(Exercise) Reproduce exactly the lines below, from the first through the one containing "start ferro +**", and nothing more.

(Information given)
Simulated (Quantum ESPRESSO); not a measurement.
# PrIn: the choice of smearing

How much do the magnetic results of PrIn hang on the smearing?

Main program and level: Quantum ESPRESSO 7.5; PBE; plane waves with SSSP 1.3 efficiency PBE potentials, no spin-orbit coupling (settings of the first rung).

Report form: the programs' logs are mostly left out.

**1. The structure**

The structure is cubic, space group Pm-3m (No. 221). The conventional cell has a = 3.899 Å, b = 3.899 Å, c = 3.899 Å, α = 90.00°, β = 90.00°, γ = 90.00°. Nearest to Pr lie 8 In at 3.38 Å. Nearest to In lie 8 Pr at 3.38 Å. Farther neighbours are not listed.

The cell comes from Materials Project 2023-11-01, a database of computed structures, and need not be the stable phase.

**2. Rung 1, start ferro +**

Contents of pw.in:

(Written reply)
Simulated (Quantum ESPRESSO); not a measurement.
# PrIn: the choice of smearing

How much do the magnetic results of PrIn hang on the smearing?

Main program and level: Quantum ESPRESSO 7.5; PBE; plane waves with SSSP 1.3 efficiency PBE potentials, no spin-orbit coupling (settings of the first rung).

Report form: the programs' logs are mostly left out.

**1. The structure**

The structure is cubic, space group Pm-3m (No. 221). The conventional cell has a = 3.899 Å, b = 3.899 Å, c = 3.899 Å, α = 90.00°, β = 90.00°, γ = 90.00°. Nearest to Pr lie 8 In at 3.38 Å. Nearest to In lie 8 Pr at 3.38 Å. Farther neighbours are not listed.

The cell comes from Materials Project 2023-11-01, a database of computed structures, and need not be the stable phase.

**2. Rung 1, start ferro +**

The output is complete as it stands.